Task item.
What is needed is an exact retyping of the records below, from the first line through the line that contains "Task: Where does the relaxation end?".

*** Opening Data excerpts ***
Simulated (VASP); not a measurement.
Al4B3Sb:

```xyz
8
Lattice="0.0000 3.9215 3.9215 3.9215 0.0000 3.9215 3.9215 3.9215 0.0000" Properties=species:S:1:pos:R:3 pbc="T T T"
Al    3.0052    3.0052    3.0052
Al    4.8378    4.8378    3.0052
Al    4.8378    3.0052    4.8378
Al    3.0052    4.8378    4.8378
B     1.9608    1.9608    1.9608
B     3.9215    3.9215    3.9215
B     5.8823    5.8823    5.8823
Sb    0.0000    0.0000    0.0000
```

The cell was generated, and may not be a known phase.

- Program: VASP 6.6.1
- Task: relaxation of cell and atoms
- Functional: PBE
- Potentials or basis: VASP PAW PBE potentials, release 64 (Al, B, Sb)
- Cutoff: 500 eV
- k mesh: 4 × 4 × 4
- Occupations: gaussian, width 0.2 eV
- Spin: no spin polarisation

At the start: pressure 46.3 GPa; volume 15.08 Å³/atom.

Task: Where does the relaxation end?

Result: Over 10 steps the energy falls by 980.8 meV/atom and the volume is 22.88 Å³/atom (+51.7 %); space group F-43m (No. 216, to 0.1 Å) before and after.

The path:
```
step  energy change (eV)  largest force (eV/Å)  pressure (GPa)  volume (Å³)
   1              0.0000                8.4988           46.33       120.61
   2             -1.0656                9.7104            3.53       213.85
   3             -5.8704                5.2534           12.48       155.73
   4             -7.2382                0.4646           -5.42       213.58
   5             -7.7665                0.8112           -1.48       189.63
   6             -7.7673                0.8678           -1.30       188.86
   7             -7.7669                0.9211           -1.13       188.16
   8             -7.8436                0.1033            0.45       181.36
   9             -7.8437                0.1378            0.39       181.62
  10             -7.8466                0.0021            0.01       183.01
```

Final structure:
*** Closing Data excerpts ***

Written response.
Simulated (VASP); not a measurement.
Al4B3Sb:

```xyz
8
Lattice="0.0000 3.9215 3.9215 3.9215 0.0000 3.9215 3.9215 3.9215 0.0000" Properties=species:S:1:pos:R:3 pbc="T T T"
Al    3.0052    3.0052    3.0052
Al    4.8378    4.8378    3.0052
Al    4.8378    3.0052    4.8378
Al    3.0052    4.8378    4.8378
B     1.9608    1.9608    1.9608
B     3.9215    3.9215    3.9215
B     5.8823    5.8823    5.8823
Sb    0.0000    0.0000    0.0000
```

The cell was generated, and may not be a known phase.

- Program: VASP 6.6.1
- Task: relaxation of cell and atoms
- Functional: PBE
- Potentials or basis: VASP PAW PBE potentials, release 64 (Al, B, Sb)
- Cutoff: 500 eV
- k mesh: 4 × 4 × 4
- Occupations: gaussian, width 0.2 eV
- Spin: no spin polarisation

At the start: pressure 46.3 GPa; volume 15.08 Å³/atom.

Task: Where does the relaxation end?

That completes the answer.